● **Work order**
Copy each line of the data exactly. Leave nothing out.

● **Given entries**
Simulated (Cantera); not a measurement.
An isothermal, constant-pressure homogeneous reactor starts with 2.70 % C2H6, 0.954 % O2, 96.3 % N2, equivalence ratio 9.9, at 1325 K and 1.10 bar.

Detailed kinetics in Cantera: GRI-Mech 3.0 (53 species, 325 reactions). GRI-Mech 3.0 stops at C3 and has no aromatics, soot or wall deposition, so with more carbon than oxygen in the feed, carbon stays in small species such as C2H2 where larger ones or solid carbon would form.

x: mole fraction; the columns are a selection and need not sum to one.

● **Answer box**
Simulated (Cantera); not a measurement.
An isothermal, constant-pressure homogeneous reactor starts with 2.70 % C2H6, 0.954 % O2, 96.3 % N2, equivalence ratio 9.9, at 1325 K and 1.10 bar.

Detailed kinetics in Cantera: GRI-Mech 3.0 (53 species, 325 reactions). GRI-Mech 3.0 stops at C3 and has no aromatics, soot or wall deposition, so with more carbon than oxygen in the feed, carbon stays in small species such as C2H2 where larger ones or solid carbon would form.

x: mole fraction; the columns are a selection and need not sum to one.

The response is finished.